── Information supplied
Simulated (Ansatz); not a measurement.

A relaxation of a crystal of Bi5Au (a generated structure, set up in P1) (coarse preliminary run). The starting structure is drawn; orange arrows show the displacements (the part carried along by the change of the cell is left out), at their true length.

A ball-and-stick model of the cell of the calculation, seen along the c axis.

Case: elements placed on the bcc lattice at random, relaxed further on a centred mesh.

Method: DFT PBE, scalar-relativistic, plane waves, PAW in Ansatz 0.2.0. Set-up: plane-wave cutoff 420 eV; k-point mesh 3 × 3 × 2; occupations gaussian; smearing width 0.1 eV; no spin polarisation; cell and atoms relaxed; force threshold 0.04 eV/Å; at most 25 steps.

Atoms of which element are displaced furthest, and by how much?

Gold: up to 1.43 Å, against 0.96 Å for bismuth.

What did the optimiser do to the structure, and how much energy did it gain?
────

- Requirement
Copy out the entire material exactly.

- Response area
Simulated (Ansatz); not a measurement.

A relaxation of a crystal of Bi5Au (a generated structure, set up in P1) (coarse preliminary run). The starting structure is drawn; orange arrows show the displacements (the part carried along by the change of the cell is left out), at their true length.

A ball-and-stick model of the cell of the calculation, seen along the c axis.

Case: elements placed on the bcc lattice at random, relaxed further on a centred mesh.

Method: DFT PBE, scalar-relativistic, plane waves, PAW in Ansatz 0.2.0. Set-up: plane-wave cutoff 420 eV; k-point mesh 3 × 3 × 2; occupations gaussian; smearing width 0.1 eV; no spin polarisation; cell and atoms relaxed; force threshold 0.04 eV/Å; at most 25 steps.

Atoms of which element are displaced furthest, and by how much?

Gold: up to 1.43 Å, against 0.96 Å for bismuth.

What did the optimiser do to the structure, and how much energy did it gain?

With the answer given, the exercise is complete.